· · ·

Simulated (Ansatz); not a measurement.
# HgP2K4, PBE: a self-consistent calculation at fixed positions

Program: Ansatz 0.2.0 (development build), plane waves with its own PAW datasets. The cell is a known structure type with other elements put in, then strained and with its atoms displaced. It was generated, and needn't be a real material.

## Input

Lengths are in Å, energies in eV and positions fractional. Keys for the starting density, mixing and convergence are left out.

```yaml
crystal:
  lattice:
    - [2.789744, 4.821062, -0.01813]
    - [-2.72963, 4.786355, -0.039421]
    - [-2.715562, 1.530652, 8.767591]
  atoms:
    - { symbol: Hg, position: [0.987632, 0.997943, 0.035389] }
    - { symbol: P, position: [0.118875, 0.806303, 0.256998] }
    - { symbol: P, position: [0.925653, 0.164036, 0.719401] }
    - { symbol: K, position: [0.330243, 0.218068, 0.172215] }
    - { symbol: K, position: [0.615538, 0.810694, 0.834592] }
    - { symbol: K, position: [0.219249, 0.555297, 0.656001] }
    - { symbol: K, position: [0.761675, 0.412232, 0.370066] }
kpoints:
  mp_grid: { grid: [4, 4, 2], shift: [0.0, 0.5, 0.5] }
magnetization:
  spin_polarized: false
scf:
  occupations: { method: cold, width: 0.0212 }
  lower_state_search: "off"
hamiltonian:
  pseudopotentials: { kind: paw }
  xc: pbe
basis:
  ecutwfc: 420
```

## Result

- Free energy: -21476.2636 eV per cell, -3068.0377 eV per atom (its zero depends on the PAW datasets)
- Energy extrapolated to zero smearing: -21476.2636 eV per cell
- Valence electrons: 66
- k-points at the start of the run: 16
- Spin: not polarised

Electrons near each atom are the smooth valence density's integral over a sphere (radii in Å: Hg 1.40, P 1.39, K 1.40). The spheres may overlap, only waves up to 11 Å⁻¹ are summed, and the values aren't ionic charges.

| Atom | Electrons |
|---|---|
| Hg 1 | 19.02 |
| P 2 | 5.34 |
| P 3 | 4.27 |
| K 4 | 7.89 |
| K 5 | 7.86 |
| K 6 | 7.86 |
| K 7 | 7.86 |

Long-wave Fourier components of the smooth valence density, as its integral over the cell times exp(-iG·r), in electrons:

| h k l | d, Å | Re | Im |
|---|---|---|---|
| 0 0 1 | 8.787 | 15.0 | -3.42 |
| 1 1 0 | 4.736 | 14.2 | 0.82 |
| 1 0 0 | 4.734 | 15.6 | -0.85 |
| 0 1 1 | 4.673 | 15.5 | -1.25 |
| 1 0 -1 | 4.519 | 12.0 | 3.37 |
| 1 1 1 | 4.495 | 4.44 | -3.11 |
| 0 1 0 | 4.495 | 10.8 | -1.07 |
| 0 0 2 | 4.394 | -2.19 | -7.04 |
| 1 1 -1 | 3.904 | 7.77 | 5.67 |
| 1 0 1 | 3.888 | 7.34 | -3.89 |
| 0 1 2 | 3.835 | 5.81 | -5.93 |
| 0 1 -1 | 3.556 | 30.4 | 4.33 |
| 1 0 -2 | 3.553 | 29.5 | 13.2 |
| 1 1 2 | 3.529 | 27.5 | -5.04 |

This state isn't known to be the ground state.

· · ·

Your output is to be the lines of the listing, exact and complete, starting at the first and ending with the line that contains "- Spin: not polarised".

Simulated (Ansatz); not a measurement.
# HgP2K4, PBE: a self-consistent calculation at fixed positions

Program: Ansatz 0.2.0 (development build), plane waves with its own PAW datasets. The cell is a known structure type with other elements put in, then strained and with its atoms displaced. It was generated, and needn't be a real material.

## Input

Lengths are in Å, energies in eV and positions fractional. Keys for the starting density, mixing and convergence are left out.

```yaml
crystal:
  lattice:
    - [2.789744, 4.821062, -0.01813]
    - [-2.72963, 4.786355, -0.039421]
    - [-2.715562, 1.530652, 8.767591]
  atoms:
    - { symbol: Hg, position: [0.987632, 0.997943, 0.035389] }
    - { symbol: P, position: [0.118875, 0.806303, 0.256998] }
    - { symbol: P, position: [0.925653, 0.164036, 0.719401] }
    - { symbol: K, position: [0.330243, 0.218068, 0.172215] }
    - { symbol: K, position: [0.615538, 0.810694, 0.834592] }
    - { symbol: K, position: [0.219249, 0.555297, 0.656001] }
    - { symbol: K, position: [0.761675, 0.412232, 0.370066] }
kpoints:
  mp_grid: { grid: [4, 4, 2], shift: [0.0, 0.5, 0.5] }
magnetization:
  spin_polarized: false
scf:
  occupations: { method: cold, width: 0.0212 }
  lower_state_search: "off"
hamiltonian:
  pseudopotentials: { kind: paw }
  xc: pbe
basis:
  ecutwfc: 420
```

## Result

- Free energy: -21476.2636 eV per cell, -3068.0377 eV per atom (its zero depends on the PAW datasets)
- Energy extrapolated to zero smearing: -21476.2636 eV per cell
- Valence electrons: 66
- k-points at the start of the run: 16
- Spin: not polarised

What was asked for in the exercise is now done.